*BRIEF:*
Restate word for word the lines of the entries below, starting with the line that holds "## One crystal, many" and ending with the line that holds "## Step 1: The structure", and no others.

*DATASET EXCERPTS:*
++++++++++
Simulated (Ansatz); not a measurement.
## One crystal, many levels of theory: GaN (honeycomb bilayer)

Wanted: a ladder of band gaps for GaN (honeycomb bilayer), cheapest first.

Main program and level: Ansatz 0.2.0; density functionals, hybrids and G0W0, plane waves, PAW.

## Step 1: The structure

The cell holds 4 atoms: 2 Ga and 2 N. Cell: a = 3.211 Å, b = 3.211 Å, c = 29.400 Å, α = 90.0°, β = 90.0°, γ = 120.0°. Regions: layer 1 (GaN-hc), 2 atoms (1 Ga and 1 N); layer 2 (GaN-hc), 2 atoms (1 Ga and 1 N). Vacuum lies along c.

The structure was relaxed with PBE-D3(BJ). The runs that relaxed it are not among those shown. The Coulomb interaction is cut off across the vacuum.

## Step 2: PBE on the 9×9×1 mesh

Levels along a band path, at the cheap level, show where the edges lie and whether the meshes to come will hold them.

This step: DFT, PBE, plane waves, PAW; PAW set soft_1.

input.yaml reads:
++++++++++

*RESPONSE AREA:*
## One crystal, many levels of theory: GaN (honeycomb bilayer)

Wanted: a ladder of band gaps for GaN (honeycomb bilayer), cheapest first.

Main program and level: Ansatz 0.2.0; density functionals, hybrids and G0W0, plane waves, PAW.

## Step 1: The structure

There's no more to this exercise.